....

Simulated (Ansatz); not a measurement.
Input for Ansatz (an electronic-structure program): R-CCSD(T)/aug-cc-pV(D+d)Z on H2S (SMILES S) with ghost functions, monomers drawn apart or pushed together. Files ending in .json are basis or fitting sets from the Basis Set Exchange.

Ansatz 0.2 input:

....

Please set down all of the records exactly.

## SOLUTION
Simulated (Ansatz); not a measurement.
Input for Ansatz (an electronic-structure program): R-CCSD(T)/aug-cc-pV(D+d)Z on H2S (SMILES S) with ghost functions, monomers drawn apart or pushed together. Files ending in .json are basis or fitting sets from the Basis Set Exchange.

Ansatz 0.2 input:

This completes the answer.